◆ **Work task**: Each line below from the one containing "# H2O on Al(100), hollow" through the one containing "## Step 4: Bands by layer (continued)" should be output exactly as it stands, and no other line should appear.

◆ **Exercise data**:
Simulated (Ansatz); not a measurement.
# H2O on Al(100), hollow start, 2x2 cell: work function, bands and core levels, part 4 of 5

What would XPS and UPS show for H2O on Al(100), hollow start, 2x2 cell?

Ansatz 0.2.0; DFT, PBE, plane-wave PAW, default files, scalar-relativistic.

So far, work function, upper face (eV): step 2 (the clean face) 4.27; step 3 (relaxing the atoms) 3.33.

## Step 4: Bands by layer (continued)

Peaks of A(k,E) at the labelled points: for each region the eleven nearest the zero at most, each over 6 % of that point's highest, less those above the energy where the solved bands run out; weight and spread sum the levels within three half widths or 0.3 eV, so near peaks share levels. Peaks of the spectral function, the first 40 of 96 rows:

◆ **Task output**:
# H2O on Al(100), hollow start, 2x2 cell: work function, bands and core levels, part 4 of 5

What would XPS and UPS show for H2O on Al(100), hollow start, 2x2 cell?

Ansatz 0.2.0; DFT, PBE, plane-wave PAW, default files, scalar-relativistic.

So far, work function, upper face (eV): step 2 (the clean face) 4.27; step 3 (relaxing the atoms) 3.33.

## Step 4: Bands by layer (continued)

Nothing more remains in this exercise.